Recorded information:
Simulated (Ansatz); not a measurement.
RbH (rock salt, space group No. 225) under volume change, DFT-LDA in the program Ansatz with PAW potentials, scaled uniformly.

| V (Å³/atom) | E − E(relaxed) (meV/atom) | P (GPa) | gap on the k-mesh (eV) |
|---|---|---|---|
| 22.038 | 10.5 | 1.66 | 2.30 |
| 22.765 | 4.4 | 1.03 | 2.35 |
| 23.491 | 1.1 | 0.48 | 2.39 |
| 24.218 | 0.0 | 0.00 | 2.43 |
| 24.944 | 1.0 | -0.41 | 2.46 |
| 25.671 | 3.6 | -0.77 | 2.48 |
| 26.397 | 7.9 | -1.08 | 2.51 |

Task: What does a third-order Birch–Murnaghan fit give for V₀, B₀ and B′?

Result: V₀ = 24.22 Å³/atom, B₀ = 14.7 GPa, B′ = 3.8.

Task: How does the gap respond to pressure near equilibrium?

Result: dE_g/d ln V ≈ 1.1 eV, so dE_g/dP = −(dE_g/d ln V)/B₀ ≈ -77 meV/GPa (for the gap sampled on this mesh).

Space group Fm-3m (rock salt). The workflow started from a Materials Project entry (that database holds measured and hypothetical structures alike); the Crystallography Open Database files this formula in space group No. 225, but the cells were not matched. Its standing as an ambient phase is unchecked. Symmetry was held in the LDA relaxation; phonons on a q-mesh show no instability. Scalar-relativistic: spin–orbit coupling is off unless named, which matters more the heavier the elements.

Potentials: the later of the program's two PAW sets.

Activity:
In the listing above, find the line with "-1.08 | 2.51 |" and the line with "Result: dE_g/d ln"; set down exactly those two lines and every line between them, nothing more.

Response box:
| 26.397 | 7.9 | -1.08 | 2.51 |

Task: What does a third-order Birch–Murnaghan fit give for V₀, B₀ and B′?

Result: V₀ = 24.22 Å³/atom, B₀ = 14.7 GPa, B′ = 3.8.

Task: How does the gap respond to pressure near equilibrium?

Result: dE_g/d ln V ≈ 1.1 eV, so dE_g/dP = −(dE_g/d ln V)/B₀ ≈ -77 meV/GPa (for the gap sampled on this mesh).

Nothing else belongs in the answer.